● **SOURCE MATERIAL**:
------

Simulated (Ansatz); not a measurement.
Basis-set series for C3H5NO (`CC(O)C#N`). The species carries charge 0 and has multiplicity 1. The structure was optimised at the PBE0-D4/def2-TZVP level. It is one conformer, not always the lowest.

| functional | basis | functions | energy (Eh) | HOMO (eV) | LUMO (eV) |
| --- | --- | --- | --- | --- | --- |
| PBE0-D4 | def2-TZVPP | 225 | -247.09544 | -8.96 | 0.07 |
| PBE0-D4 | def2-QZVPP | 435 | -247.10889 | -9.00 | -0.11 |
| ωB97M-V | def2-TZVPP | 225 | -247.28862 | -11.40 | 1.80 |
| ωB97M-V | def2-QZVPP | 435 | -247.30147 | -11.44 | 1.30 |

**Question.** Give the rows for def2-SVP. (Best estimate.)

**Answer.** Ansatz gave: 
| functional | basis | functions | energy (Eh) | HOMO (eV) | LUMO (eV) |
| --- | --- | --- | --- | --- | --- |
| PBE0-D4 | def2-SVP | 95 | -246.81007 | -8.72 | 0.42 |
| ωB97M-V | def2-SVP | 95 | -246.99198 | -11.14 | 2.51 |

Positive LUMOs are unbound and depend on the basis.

------

● **ACTION ITEM**:
Look above for the line holding "def2-SVP. (Best estimate.)", then set down exactly that line and every line after it up to and including the line holding "-11.14 | 2.51 |", with nothing else.

● **ANSWER SPACE**:
**Question.** Give the rows for def2-SVP. (Best estimate.)

**Answer.** Ansatz gave: 
| functional | basis | functions | energy (Eh) | HOMO (eV) | LUMO (eV) |
| --- | --- | --- | --- | --- | --- |
| PBE0-D4 | def2-SVP | 95 | -246.81007 | -8.72 | 0.42 |
| ωB97M-V | def2-SVP | 95 | -246.99198 | -11.14 | 2.51 |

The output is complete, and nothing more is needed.